Print all of the data exactly as written.

-- -- --

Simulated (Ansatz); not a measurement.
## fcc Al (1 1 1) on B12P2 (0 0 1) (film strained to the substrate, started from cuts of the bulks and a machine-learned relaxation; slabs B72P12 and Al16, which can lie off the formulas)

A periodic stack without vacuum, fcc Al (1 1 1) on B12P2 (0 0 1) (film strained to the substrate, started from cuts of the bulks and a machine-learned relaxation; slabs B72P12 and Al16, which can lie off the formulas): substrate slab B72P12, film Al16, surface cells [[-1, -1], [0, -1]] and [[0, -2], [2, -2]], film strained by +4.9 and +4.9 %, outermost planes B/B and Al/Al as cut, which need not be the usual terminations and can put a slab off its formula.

-- -- --

• _RESPONSE_:
Simulated (Ansatz); not a measurement.
## fcc Al (1 1 1) on B12P2 (0 0 1) (film strained to the substrate, started from cuts of the bulks and a machine-learned relaxation; slabs B72P12 and Al16, which can lie off the formulas)

A periodic stack without vacuum, fcc Al (1 1 1) on B12P2 (0 0 1) (film strained to the substrate, started from cuts of the bulks and a machine-learned relaxation; slabs B72P12 and Al16, which can lie off the formulas): substrate slab B72P12, film Al16, surface cells [[-1, -1], [0, -1]] and [[0, -2], [2, -2]], film strained by +4.9 and +4.9 %, outermost planes B/B and Al/Al as cut, which need not be the usual terminations and can put a slab off its formula.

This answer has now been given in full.